#### [Action item]
Please take the records that follow and repeat exactly the lines starting with the line with "waves, PAW |" and going on through the line with "The functional is".

#####

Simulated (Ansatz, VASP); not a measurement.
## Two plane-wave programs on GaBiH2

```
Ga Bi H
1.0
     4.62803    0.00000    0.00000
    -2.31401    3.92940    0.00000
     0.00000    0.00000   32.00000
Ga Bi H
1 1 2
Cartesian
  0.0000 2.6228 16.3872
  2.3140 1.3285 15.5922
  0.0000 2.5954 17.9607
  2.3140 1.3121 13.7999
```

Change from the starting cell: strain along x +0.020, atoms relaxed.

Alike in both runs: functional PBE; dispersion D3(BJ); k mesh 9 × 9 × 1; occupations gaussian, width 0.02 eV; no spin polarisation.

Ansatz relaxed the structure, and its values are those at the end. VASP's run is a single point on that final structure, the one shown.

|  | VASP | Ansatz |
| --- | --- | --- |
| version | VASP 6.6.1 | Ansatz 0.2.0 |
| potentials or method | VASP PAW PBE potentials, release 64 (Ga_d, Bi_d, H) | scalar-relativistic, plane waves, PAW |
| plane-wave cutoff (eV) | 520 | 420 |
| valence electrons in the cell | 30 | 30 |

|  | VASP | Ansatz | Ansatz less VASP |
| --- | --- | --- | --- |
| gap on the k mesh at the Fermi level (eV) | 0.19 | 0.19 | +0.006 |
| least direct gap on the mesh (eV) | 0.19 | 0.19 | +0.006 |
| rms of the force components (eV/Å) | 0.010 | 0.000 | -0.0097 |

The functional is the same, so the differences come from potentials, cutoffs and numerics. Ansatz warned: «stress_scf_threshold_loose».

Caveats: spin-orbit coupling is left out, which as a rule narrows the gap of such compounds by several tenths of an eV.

#####

#### [Response area]
| potentials or method | VASP PAW PBE potentials, release 64 (Ga_d, Bi_d, H) | scalar-relativistic, plane waves, PAW |
| plane-wave cutoff (eV) | 520 | 420 |
| valence electrons in the cell | 30 | 30 |

|  | VASP | Ansatz | Ansatz less VASP |
| --- | --- | --- | --- |
| gap on the k mesh at the Fermi level (eV) | 0.19 | 0.19 | +0.006 |
| least direct gap on the mesh (eV) | 0.19 | 0.19 | +0.006 |
| rms of the force components (eV/Å) | 0.010 | 0.000 | -0.0097 |

The functional is the same, so the differences come from potentials, cutoffs and numerics. Ansatz warned: «stress_scf_threshold_loose».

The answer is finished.